_Given entries:_
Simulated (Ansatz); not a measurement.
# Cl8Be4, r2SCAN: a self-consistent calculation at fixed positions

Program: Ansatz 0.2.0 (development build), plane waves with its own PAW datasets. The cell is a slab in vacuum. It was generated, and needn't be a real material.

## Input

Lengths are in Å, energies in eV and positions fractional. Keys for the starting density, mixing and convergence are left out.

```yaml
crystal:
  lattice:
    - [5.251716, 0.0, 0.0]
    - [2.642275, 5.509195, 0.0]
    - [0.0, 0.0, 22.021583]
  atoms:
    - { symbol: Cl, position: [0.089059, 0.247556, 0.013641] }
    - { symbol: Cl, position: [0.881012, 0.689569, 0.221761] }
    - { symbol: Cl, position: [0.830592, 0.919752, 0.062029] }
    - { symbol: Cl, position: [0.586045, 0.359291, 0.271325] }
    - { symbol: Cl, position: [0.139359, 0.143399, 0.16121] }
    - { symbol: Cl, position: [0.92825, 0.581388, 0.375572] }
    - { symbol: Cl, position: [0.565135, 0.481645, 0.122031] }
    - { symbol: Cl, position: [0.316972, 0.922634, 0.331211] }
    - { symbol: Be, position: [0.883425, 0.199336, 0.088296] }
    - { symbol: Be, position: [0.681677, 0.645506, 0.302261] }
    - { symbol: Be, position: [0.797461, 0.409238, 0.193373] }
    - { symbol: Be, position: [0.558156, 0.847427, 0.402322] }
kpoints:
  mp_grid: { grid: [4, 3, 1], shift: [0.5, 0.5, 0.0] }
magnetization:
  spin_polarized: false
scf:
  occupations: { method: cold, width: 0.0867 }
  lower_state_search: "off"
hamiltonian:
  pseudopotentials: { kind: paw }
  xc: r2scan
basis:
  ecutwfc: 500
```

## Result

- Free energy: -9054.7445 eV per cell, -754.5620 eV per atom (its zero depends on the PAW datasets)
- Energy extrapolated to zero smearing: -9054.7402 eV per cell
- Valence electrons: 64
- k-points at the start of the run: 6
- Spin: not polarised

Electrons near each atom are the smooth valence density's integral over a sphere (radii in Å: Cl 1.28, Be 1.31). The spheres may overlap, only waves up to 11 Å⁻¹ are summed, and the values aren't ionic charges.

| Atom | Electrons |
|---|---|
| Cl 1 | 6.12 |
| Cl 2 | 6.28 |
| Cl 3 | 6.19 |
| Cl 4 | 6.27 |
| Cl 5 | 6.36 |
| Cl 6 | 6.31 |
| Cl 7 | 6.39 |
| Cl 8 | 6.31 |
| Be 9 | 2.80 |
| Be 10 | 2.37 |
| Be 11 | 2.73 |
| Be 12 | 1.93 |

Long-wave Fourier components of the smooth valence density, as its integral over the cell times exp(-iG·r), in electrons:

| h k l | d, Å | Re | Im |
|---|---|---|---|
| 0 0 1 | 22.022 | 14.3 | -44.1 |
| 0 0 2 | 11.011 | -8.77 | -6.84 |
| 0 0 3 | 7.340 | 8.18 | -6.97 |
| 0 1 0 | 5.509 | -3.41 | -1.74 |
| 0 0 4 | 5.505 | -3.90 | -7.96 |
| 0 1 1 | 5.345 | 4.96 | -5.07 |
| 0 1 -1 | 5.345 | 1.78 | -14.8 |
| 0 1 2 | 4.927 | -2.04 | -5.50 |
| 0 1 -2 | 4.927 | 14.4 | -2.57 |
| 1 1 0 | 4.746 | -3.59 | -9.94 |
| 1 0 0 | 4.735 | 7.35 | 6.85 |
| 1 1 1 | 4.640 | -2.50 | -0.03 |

_Assignment:_
From the records above, reproduce exactly the lines from the one with "Cl 6 | 6.31 |" to the one with "7.35 | 6.85 |", both included, and no others.

_Answer section:_
| Cl 6 | 6.31 |
| Cl 7 | 6.39 |
| Cl 8 | 6.31 |
| Be 9 | 2.80 |
| Be 10 | 2.37 |
| Be 11 | 2.73 |
| Be 12 | 1.93 |

Long-wave Fourier components of the smooth valence density, as its integral over the cell times exp(-iG·r), in electrons:

| h k l | d, Å | Re | Im |
|---|---|---|---|
| 0 0 1 | 22.022 | 14.3 | -44.1 |
| 0 0 2 | 11.011 | -8.77 | -6.84 |
| 0 0 3 | 7.340 | 8.18 | -6.97 |
| 0 1 0 | 5.509 | -3.41 | -1.74 |
| 0 0 4 | 5.505 | -3.90 | -7.96 |
| 0 1 1 | 5.345 | 4.96 | -5.07 |
| 0 1 -1 | 5.345 | 1.78 | -14.8 |
| 0 1 2 | 4.927 | -2.04 | -5.50 |
| 0 1 -2 | 4.927 | 14.4 | -2.57 |
| 1 1 0 | 4.746 | -3.59 | -9.94 |
| 1 0 0 | 4.735 | 7.35 | 6.85 |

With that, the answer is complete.